● ACTIVITY
A word-for-word transcription of all the data is required.

● DATASET ENTRIES
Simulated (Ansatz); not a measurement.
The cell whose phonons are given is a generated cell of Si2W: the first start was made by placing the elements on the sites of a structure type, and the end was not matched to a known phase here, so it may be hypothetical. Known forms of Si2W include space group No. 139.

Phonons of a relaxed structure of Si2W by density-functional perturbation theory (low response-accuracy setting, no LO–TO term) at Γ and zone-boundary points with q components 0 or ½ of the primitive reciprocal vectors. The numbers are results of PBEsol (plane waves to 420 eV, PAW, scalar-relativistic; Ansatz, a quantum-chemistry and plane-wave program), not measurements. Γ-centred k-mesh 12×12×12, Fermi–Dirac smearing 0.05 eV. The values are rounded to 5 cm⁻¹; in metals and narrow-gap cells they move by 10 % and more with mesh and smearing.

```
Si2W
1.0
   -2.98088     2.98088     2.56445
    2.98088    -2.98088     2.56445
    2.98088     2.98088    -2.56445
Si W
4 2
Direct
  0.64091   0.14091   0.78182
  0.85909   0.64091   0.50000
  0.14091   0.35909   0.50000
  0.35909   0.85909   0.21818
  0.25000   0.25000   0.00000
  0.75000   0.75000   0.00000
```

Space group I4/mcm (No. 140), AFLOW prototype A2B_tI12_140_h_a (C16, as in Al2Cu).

● ANSWER BOX
Simulated (Ansatz); not a measurement.
The cell whose phonons are given is a generated cell of Si2W: the first start was made by placing the elements on the sites of a structure type, and the end was not matched to a known phase here, so it may be hypothetical. Known forms of Si2W include space group No. 139.

Phonons of a relaxed structure of Si2W by density-functional perturbation theory (low response-accuracy setting, no LO–TO term) at Γ and zone-boundary points with q components 0 or ½ of the primitive reciprocal vectors. The numbers are results of PBEsol (plane waves to 420 eV, PAW, scalar-relativistic; Ansatz, a quantum-chemistry and plane-wave program), not measurements. Γ-centred k-mesh 12×12×12, Fermi–Dirac smearing 0.05 eV. The values are rounded to 5 cm⁻¹; in metals and narrow-gap cells they move by 10 % and more with mesh and smearing.

```
Si2W
1.0
   -2.98088     2.98088     2.56445
    2.98088    -2.98088     2.56445
    2.98088     2.98088    -2.56445
Si W
4 2
Direct
  0.64091   0.14091   0.78182
  0.85909   0.64091   0.50000
  0.14091   0.35909   0.50000
  0.35909   0.85909   0.21818
  0.25000   0.25000   0.00000
  0.75000   0.75000   0.00000
```

Space group I4/mcm (No. 140), AFLOW prototype A2B_tI12_140_h_a (C16, as in Al2Cu).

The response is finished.